_Data extracts_:
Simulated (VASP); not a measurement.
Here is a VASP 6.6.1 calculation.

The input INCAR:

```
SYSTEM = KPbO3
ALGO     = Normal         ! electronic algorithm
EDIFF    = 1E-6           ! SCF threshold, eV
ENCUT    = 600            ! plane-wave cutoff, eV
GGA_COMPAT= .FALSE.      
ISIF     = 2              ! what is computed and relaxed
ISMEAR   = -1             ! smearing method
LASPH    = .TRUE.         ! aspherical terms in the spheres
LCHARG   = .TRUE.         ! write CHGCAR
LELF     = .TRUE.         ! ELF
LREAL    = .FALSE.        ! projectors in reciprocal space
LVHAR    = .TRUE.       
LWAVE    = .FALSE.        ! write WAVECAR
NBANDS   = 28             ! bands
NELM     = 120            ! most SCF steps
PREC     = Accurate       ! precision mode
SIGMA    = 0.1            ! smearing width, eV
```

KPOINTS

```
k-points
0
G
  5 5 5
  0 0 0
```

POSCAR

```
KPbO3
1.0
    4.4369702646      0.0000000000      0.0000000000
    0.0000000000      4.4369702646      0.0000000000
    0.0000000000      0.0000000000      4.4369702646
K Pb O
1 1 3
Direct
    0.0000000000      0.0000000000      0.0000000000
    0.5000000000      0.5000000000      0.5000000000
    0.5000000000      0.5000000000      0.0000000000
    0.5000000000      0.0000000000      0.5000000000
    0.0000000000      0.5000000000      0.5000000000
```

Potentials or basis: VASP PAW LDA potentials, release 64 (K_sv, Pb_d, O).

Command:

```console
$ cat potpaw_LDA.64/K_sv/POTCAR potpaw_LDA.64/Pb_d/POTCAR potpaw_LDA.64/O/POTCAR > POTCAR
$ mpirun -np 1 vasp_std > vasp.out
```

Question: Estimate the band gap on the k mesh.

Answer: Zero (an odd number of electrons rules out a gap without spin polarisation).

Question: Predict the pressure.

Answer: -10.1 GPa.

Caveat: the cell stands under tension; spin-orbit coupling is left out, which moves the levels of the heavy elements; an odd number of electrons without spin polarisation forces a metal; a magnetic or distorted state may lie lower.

_Assignment_:
The line with "Answer: -10.1 GPa." is the last to include; transcribe exactly every line from the top of the material above down to it.

_Worked solution_:
Simulated (VASP); not a measurement.
Here is a VASP 6.6.1 calculation.

The input INCAR:

```
SYSTEM = KPbO3
ALGO     = Normal         ! electronic algorithm
EDIFF    = 1E-6           ! SCF threshold, eV
ENCUT    = 600            ! plane-wave cutoff, eV
GGA_COMPAT= .FALSE.      
ISIF     = 2              ! what is computed and relaxed
ISMEAR   = -1             ! smearing method
LASPH    = .TRUE.         ! aspherical terms in the spheres
LCHARG   = .TRUE.         ! write CHGCAR
LELF     = .TRUE.         ! ELF
LREAL    = .FALSE.        ! projectors in reciprocal space
LVHAR    = .TRUE.       
LWAVE    = .FALSE.        ! write WAVECAR
NBANDS   = 28             ! bands
NELM     = 120            ! most SCF steps
PREC     = Accurate       ! precision mode
SIGMA    = 0.1            ! smearing width, eV
```

KPOINTS

```
k-points
0
G
  5 5 5
  0 0 0
```

POSCAR

```
KPbO3
1.0
    4.4369702646      0.0000000000      0.0000000000
    0.0000000000      4.4369702646      0.0000000000
    0.0000000000      0.0000000000      4.4369702646
K Pb O
1 1 3
Direct
    0.0000000000      0.0000000000      0.0000000000
    0.5000000000      0.5000000000      0.5000000000
    0.5000000000      0.5000000000      0.0000000000
    0.5000000000      0.0000000000      0.5000000000
    0.0000000000      0.5000000000      0.5000000000
```

Potentials or basis: VASP PAW LDA potentials, release 64 (K_sv, Pb_d, O).

Command:

```console
$ cat potpaw_LDA.64/K_sv/POTCAR potpaw_LDA.64/Pb_d/POTCAR potpaw_LDA.64/O/POTCAR > POTCAR
$ mpirun -np 1 vasp_std > vasp.out
```

Question: Estimate the band gap on the k mesh.

Answer: Zero (an odd number of electrons rules out a gap without spin polarisation).

Question: Predict the pressure.

Answer: -10.1 GPa.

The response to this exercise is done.